=== Task item ===
Transcribe the data below verbatim from the line with "This concerns the" to the line with "GaAs (rock salt, Fm-3m), 2". Include both of those lines.

=== Provided information ===
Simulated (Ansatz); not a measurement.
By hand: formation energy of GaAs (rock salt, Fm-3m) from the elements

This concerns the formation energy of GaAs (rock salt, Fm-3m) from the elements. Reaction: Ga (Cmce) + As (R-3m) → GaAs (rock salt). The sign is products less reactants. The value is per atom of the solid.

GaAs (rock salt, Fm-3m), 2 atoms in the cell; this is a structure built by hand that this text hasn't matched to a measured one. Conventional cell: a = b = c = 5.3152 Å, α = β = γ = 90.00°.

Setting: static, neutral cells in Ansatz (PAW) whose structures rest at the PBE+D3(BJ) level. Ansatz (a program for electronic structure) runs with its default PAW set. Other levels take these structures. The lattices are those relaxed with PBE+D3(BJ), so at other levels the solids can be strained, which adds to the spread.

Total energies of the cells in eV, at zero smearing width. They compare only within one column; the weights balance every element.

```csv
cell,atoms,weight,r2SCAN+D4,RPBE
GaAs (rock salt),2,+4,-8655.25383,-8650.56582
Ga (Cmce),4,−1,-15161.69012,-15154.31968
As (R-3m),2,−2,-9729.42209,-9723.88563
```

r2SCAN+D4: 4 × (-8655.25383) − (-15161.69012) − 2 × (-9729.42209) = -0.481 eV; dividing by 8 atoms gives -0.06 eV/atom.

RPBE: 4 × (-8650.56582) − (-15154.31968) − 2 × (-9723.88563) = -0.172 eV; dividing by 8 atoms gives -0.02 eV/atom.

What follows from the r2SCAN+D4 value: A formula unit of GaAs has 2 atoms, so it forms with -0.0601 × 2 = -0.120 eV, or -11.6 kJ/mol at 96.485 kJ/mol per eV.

=== Result ===
This concerns the formation energy of GaAs (rock salt, Fm-3m) from the elements. Reaction: Ga (Cmce) + As (R-3m) → GaAs (rock salt). The sign is products less reactants. The value is per atom of the solid.

GaAs (rock salt, Fm-3m), 2 atoms in the cell; this is a structure built by hand that this text hasn't matched to a measured one. Conventional cell: a = b = c = 5.3152 Å, α = β = γ = 90.00°.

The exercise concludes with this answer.